Information supplied:
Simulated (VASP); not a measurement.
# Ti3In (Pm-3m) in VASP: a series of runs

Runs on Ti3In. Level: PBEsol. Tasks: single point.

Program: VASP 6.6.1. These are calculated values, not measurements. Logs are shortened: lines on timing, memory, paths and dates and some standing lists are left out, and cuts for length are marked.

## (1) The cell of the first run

Work request: Please return the entire listing, unchanged.

Response:
Simulated (VASP); not a measurement.
# Ti3In (Pm-3m) in VASP: a series of runs

Runs on Ti3In. Level: PBEsol. Tasks: single point.

Program: VASP 6.6.1. These are calculated values, not measurements. Logs are shortened: lines on timing, memory, paths and dates and some standing lists are left out, and cuts for length are marked.

## (1) The cell of the first run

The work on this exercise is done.